(Required action) Nothing outside the range is wanted. Repeat exactly the lines below from the one with "2.42 | 2.59 |" through the one with "2.47 | 2.66 |".

[[ Extracted records, beginning ]]

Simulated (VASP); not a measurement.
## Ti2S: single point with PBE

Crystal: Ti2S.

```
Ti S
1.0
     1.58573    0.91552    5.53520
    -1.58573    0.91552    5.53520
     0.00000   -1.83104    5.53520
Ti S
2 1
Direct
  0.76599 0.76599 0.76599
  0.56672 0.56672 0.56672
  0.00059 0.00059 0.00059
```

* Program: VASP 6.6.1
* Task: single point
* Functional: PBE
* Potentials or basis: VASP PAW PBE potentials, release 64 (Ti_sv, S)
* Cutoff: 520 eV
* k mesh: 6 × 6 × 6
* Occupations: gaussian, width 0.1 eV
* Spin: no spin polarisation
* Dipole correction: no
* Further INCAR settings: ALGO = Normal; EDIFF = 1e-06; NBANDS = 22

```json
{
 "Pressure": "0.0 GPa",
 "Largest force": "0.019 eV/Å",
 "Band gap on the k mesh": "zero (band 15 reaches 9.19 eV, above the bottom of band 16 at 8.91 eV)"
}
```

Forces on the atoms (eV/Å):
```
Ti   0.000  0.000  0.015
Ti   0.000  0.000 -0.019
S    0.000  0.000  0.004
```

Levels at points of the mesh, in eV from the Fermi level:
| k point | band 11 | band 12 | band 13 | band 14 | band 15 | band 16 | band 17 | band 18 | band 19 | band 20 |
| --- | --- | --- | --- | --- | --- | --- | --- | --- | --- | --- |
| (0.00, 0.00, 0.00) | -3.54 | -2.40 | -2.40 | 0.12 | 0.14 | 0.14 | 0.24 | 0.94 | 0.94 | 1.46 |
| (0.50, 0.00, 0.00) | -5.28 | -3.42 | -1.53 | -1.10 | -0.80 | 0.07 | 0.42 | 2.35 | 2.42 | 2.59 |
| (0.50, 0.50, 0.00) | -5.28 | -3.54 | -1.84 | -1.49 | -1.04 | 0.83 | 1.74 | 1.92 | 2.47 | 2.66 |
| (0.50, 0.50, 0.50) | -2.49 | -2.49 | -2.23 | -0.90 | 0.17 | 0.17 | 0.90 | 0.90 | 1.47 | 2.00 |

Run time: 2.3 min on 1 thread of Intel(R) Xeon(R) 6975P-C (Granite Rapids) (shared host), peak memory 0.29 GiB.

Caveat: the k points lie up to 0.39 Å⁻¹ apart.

[[ Extracted records, end ]]

(Task solution)
| (0.50, 0.00, 0.00) | -5.28 | -3.42 | -1.53 | -1.10 | -0.80 | 0.07 | 0.42 | 2.35 | 2.42 | 2.59 |
| (0.50, 0.50, 0.00) | -5.28 | -3.54 | -1.84 | -1.49 | -1.04 | 0.83 | 1.74 | 1.92 | 2.47 | 2.66 |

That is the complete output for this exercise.